WORK TASK
Send back every record word for word, with nothing missing.

____ INFORMATION

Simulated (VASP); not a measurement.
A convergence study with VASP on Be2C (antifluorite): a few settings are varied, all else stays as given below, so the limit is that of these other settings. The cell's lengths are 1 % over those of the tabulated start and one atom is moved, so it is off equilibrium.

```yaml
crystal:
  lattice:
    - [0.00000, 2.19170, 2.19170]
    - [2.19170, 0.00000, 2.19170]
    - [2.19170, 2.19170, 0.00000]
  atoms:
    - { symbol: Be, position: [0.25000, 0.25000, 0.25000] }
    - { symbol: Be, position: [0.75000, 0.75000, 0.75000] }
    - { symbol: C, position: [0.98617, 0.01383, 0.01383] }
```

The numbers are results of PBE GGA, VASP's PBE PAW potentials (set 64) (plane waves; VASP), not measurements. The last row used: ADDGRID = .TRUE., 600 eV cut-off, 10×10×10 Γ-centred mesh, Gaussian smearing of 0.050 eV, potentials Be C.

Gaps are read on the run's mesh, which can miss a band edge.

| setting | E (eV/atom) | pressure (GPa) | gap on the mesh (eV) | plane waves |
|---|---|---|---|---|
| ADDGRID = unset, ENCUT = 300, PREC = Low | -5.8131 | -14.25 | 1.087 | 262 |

________

ANSWER BOX
Simulated (VASP); not a measurement.
A convergence study with VASP on Be2C (antifluorite): a few settings are varied, all else stays as given below, so the limit is that of these other settings. The cell's lengths are 1 % over those of the tabulated start and one atom is moved, so it is off equilibrium.

```yaml
crystal:
  lattice:
    - [0.00000, 2.19170, 2.19170]
    - [2.19170, 0.00000, 2.19170]
    - [2.19170, 2.19170, 0.00000]
  atoms:
    - { symbol: Be, position: [0.25000, 0.25000, 0.25000] }
    - { symbol: Be, position: [0.75000, 0.75000, 0.75000] }
    - { symbol: C, position: [0.98617, 0.01383, 0.01383] }
```

The numbers are results of PBE GGA, VASP's PBE PAW potentials (set 64) (plane waves; VASP), not measurements. The last row used: ADDGRID = .TRUE., 600 eV cut-off, 10×10×10 Γ-centred mesh, Gaussian smearing of 0.050 eV, potentials Be C.

Gaps are read on the run's mesh, which can miss a band edge.

| setting | E (eV/atom) | pressure (GPa) | gap on the mesh (eV) | plane waves |
|---|---|---|---|---|
| ADDGRID = unset, ENCUT = 300, PREC = Low | -5.8131 | -14.25 | 1.087 | 262 |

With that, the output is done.